Work order
Your output should be the listing itself, repeated exactly.

Records provided
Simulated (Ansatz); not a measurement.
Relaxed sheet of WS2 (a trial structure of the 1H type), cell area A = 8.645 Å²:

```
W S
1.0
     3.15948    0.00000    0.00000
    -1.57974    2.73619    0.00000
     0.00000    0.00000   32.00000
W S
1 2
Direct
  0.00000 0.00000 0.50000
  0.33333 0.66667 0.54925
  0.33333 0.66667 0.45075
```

Answer section
Simulated (Ansatz); not a measurement.
Relaxed sheet of WS2 (a trial structure of the 1H type), cell area A = 8.645 Å²:

```
W S
1.0
     3.15948    0.00000    0.00000
    -1.57974    2.73619    0.00000
     0.00000    0.00000   32.00000
W S
1 2
Direct
  0.00000 0.00000 0.50000
  0.33333 0.66667 0.54925
  0.33333 0.66667 0.45075
```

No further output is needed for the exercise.